━━ Available data

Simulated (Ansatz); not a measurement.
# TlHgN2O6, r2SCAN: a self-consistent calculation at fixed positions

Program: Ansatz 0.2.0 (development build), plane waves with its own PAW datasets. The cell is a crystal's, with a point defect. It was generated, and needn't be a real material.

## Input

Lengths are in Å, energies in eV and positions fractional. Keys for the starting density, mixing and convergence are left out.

━━━━

◆ Work request
Give back every line of the data above exactly as written.

◆ Answer area
Simulated (Ansatz); not a measurement.
# TlHgN2O6, r2SCAN: a self-consistent calculation at fixed positions

Program: Ansatz 0.2.0 (development build), plane waves with its own PAW datasets. The cell is a crystal's, with a point defect. It was generated, and needn't be a real material.

## Input

Lengths are in Å, energies in eV and positions fractional. Keys for the starting density, mixing and convergence are left out.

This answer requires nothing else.